-- Dataset records follows --

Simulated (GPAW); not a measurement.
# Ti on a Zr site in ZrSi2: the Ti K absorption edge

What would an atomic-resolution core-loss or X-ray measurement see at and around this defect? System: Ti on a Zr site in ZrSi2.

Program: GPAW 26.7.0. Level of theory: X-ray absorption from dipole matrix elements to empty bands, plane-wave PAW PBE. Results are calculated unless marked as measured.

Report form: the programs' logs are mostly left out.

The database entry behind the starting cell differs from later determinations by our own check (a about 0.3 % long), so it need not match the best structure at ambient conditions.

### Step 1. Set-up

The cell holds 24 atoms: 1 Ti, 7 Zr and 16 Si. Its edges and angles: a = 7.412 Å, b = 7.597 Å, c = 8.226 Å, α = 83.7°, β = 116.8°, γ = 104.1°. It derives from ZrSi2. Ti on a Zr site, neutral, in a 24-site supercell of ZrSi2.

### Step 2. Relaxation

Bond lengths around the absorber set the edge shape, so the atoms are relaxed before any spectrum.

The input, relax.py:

-- Dataset records concluded --

▶ _Task item_: What is needed here is the full listing, restated word for word.

▶ _Written answer_:
Simulated (GPAW); not a measurement.
# Ti on a Zr site in ZrSi2: the Ti K absorption edge

What would an atomic-resolution core-loss or X-ray measurement see at and around this defect? System: Ti on a Zr site in ZrSi2.

Program: GPAW 26.7.0. Level of theory: X-ray absorption from dipole matrix elements to empty bands, plane-wave PAW PBE. Results are calculated unless marked as measured.

Report form: the programs' logs are mostly left out.

The database entry behind the starting cell differs from later determinations by our own check (a about 0.3 % long), so it need not match the best structure at ambient conditions.

### Step 1. Set-up

The cell holds 24 atoms: 1 Ti, 7 Zr and 16 Si. Its edges and angles: a = 7.412 Å, b = 7.597 Å, c = 8.226 Å, α = 83.7°, β = 116.8°, γ = 104.1°. It derives from ZrSi2. Ti on a Zr site, neutral, in a 24-site supercell of ZrSi2.

### Step 2. Relaxation

Bond lengths around the absorber set the edge shape, so the atoms are relaxed before any spectrum.

The input, relax.py:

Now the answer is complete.